● **TASK ITEM**
Set out exactly every line of the entries below, starting at the line that holds "25.4 | 0.11 |" and stopping after the line that holds "11.6 | -0.87 |".

::::

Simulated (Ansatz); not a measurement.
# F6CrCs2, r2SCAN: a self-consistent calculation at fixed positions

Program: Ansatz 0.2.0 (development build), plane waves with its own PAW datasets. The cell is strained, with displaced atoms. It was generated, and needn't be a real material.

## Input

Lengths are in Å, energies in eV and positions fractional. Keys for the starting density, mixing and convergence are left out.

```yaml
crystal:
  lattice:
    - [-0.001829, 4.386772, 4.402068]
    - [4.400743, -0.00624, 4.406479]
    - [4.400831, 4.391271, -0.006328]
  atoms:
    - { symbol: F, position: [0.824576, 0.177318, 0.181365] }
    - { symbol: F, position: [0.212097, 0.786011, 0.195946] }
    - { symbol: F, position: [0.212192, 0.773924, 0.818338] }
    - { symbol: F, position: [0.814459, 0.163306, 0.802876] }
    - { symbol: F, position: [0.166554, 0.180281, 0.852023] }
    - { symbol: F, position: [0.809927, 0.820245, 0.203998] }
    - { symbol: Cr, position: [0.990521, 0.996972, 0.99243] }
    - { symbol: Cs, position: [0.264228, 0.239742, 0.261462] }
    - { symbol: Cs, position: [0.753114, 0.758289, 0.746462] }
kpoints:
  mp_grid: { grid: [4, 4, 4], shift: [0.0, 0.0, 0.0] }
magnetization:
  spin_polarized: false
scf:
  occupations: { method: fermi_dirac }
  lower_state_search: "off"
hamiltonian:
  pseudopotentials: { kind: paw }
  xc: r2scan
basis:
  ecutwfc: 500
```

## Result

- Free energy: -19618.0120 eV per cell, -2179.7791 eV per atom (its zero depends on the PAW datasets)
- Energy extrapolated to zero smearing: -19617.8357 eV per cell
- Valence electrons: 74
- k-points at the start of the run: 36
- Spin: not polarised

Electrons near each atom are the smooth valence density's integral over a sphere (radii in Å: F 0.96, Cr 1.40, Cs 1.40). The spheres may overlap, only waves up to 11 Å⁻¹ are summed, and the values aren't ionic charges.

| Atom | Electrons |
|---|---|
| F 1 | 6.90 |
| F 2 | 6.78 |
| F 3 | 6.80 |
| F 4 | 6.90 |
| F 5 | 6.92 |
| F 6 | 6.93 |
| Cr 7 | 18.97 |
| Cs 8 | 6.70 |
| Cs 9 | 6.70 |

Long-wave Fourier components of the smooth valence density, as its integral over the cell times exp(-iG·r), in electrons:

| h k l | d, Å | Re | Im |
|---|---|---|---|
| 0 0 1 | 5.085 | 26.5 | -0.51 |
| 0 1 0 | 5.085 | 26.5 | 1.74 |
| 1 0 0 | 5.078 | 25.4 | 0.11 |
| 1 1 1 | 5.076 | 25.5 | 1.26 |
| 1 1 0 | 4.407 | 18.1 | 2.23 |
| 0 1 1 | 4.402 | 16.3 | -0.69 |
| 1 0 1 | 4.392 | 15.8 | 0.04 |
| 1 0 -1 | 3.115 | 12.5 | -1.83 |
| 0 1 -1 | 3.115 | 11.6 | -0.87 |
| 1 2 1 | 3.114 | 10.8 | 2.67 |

::::

● **EXERCISE ANSWER**
| 1 0 0 | 5.078 | 25.4 | 0.11 |
| 1 1 1 | 5.076 | 25.5 | 1.26 |
| 1 1 0 | 4.407 | 18.1 | 2.23 |
| 0 1 1 | 4.402 | 16.3 | -0.69 |
| 1 0 1 | 4.392 | 15.8 | 0.04 |
| 1 0 -1 | 3.115 | 12.5 | -1.83 |
| 0 1 -1 | 3.115 | 11.6 | -0.87 |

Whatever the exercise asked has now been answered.